_ _ _ _ _

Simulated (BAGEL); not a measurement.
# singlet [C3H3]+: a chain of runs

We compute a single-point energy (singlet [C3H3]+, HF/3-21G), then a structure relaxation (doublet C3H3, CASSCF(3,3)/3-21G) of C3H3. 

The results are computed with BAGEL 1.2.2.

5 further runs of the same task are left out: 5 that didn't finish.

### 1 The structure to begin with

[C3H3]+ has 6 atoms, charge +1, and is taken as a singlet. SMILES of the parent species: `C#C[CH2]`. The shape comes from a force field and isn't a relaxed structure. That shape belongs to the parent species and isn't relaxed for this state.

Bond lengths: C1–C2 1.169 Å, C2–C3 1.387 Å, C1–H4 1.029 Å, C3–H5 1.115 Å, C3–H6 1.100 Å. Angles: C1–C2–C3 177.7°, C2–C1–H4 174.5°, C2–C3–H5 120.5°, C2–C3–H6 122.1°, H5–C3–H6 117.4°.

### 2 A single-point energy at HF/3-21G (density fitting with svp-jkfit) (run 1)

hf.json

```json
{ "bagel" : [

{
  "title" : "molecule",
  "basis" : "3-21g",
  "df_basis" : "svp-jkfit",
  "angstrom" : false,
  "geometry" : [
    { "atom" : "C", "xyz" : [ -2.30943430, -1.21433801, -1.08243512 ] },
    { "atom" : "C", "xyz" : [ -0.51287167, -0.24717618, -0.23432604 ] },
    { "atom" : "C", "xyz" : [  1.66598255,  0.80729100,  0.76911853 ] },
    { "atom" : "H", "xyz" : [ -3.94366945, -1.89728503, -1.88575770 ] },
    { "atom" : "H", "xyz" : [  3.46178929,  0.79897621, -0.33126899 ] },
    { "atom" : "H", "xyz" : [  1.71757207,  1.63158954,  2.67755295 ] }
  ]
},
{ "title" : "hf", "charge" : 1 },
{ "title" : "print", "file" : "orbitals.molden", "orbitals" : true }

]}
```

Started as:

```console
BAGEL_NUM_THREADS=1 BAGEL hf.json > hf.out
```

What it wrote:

_ _ _ _ _

Action item: Your output is to be the lines of the listing, exact and complete, starting at the first and ending with the line that contains "Bond lengths: C1–C2".

Result:
Simulated (BAGEL); not a measurement.
# singlet [C3H3]+: a chain of runs

We compute a single-point energy (singlet [C3H3]+, HF/3-21G), then a structure relaxation (doublet C3H3, CASSCF(3,3)/3-21G) of C3H3. 

The results are computed with BAGEL 1.2.2.

5 further runs of the same task are left out: 5 that didn't finish.

### 1 The structure to begin with

[C3H3]+ has 6 atoms, charge +1, and is taken as a singlet. SMILES of the parent species: `C#C[CH2]`. The shape comes from a force field and isn't a relaxed structure. That shape belongs to the parent species and isn't relaxed for this state.

Bond lengths: C1–C2 1.169 Å, C2–C3 1.387 Å, C1–H4 1.029 Å, C3–H5 1.115 Å, C3–H6 1.100 Å. Angles: C1–C2–C3 177.7°, C2–C1–H4 174.5°, C2–C3–H5 120.5°, C2–C3–H6 122.1°, H5–C3–H6 117.4°.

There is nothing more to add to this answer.